##########

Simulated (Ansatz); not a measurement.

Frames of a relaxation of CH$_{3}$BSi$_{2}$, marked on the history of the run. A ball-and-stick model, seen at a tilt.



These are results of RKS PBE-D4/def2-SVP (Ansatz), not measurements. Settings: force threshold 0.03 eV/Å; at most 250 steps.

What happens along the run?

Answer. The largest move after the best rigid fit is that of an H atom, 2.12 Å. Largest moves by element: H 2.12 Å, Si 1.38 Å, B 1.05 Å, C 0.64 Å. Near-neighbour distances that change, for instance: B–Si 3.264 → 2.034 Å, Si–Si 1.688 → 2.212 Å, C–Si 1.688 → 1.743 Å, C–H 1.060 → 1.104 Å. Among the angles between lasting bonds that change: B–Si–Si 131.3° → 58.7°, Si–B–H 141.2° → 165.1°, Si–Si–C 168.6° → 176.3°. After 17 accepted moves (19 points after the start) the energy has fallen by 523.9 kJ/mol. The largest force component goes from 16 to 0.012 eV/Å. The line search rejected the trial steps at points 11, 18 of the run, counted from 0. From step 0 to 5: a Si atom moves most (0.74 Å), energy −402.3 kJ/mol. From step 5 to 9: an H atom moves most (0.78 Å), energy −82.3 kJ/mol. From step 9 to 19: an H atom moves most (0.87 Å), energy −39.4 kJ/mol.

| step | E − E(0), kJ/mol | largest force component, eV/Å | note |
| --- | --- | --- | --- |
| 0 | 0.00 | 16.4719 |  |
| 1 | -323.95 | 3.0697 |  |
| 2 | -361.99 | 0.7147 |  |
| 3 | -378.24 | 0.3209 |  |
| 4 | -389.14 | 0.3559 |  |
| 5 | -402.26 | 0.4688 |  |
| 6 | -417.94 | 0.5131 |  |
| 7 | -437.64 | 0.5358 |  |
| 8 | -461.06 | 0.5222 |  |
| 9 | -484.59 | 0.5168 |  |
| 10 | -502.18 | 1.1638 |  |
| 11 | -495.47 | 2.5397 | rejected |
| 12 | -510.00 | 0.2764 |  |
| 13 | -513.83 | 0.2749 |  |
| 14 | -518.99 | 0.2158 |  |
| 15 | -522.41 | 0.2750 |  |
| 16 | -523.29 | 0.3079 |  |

##########

> [EXERCISE] Extract from the listing above the lines between the line containing "These are results" and the line containing "What happens along the run?", keeping both of those lines. Output nothing else.

> [ANSWER SPACE]
These are results of RKS PBE-D4/def2-SVP (Ansatz), not measurements. Settings: force threshold 0.03 eV/Å; at most 250 steps.

What happens along the run?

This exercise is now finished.